===== SOURCE INFORMATION

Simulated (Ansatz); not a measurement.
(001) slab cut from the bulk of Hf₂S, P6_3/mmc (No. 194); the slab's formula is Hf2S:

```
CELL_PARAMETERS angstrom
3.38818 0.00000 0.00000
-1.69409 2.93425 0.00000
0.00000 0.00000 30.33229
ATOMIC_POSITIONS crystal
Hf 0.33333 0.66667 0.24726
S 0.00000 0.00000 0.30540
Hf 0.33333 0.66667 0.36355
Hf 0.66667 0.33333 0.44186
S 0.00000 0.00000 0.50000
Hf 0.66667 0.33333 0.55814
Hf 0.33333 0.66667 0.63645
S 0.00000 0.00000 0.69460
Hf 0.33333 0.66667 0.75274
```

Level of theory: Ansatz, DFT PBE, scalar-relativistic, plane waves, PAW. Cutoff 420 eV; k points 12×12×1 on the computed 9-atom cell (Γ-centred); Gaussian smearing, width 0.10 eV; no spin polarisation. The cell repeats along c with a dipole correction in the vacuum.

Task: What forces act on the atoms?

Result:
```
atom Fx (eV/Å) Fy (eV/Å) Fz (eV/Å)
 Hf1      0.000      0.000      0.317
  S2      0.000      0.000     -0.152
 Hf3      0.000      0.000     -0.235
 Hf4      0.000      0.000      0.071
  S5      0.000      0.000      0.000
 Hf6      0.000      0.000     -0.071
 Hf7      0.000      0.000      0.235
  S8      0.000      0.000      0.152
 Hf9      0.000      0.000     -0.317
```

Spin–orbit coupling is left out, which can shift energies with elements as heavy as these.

==========

All of the data shown above should be printed exactly as given.

Simulated (Ansatz); not a measurement.
(001) slab cut from the bulk of Hf₂S, P6_3/mmc (No. 194); the slab's formula is Hf2S:

```
CELL_PARAMETERS angstrom
3.38818 0.00000 0.00000
-1.69409 2.93425 0.00000
0.00000 0.00000 30.33229
ATOMIC_POSITIONS crystal
Hf 0.33333 0.66667 0.24726
S 0.00000 0.00000 0.30540
Hf 0.33333 0.66667 0.36355
Hf 0.66667 0.33333 0.44186
S 0.00000 0.00000 0.50000
Hf 0.66667 0.33333 0.55814
Hf 0.33333 0.66667 0.63645
S 0.00000 0.00000 0.69460
Hf 0.33333 0.66667 0.75274
```

Level of theory: Ansatz, DFT PBE, scalar-relativistic, plane waves, PAW. Cutoff 420 eV; k points 12×12×1 on the computed 9-atom cell (Γ-centred); Gaussian smearing, width 0.10 eV; no spin polarisation. The cell repeats along c with a dipole correction in the vacuum.

Task: What forces act on the atoms?

Result:
```
atom Fx (eV/Å) Fy (eV/Å) Fz (eV/Å)
 Hf1      0.000      0.000      0.317
  S2      0.000      0.000     -0.152
 Hf3      0.000      0.000     -0.235
 Hf4      0.000      0.000      0.071
  S5      0.000      0.000      0.000
 Hf6      0.000      0.000     -0.071
 Hf7      0.000      0.000      0.235
  S8      0.000      0.000      0.152
 Hf9      0.000      0.000     -0.317
```

Spin–orbit coupling is left out, which can shift energies with elements as heavy as these.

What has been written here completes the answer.